= = =

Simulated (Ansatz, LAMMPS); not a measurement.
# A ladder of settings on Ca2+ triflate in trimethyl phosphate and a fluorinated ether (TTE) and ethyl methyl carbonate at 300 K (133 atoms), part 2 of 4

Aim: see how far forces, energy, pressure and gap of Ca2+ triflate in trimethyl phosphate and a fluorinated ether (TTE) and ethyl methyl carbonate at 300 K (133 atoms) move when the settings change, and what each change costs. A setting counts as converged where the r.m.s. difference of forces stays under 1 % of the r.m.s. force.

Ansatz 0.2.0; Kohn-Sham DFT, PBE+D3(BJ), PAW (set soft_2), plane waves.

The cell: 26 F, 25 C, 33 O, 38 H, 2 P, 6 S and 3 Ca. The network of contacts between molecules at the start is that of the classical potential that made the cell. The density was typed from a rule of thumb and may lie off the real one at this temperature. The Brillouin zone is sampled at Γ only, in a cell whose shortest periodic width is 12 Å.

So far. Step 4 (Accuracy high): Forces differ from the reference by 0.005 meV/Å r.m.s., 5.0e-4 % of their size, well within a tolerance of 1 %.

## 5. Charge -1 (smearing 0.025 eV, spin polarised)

= = =

[Work task]: Repeat exactly the lines of the data from the first one through the line with "So far. Step", both of them included.

[Answer section]:
Simulated (Ansatz, LAMMPS); not a measurement.
# A ladder of settings on Ca2+ triflate in trimethyl phosphate and a fluorinated ether (TTE) and ethyl methyl carbonate at 300 K (133 atoms), part 2 of 4

Aim: see how far forces, energy, pressure and gap of Ca2+ triflate in trimethyl phosphate and a fluorinated ether (TTE) and ethyl methyl carbonate at 300 K (133 atoms) move when the settings change, and what each change costs. A setting counts as converged where the r.m.s. difference of forces stays under 1 % of the r.m.s. force.

Ansatz 0.2.0; Kohn-Sham DFT, PBE+D3(BJ), PAW (set soft_2), plane waves.

The cell: 26 F, 25 C, 33 O, 38 H, 2 P, 6 S and 3 Ca. The network of contacts between molecules at the start is that of the classical potential that made the cell. The density was typed from a rule of thumb and may lie off the real one at this temperature. The Brillouin zone is sampled at Γ only, in a cell whose shortest periodic width is 12 Å.

So far. Step 4 (Accuracy high): Forces differ from the reference by 0.005 meV/Å r.m.s., 5.0e-4 % of their size, well within a tolerance of 1 %.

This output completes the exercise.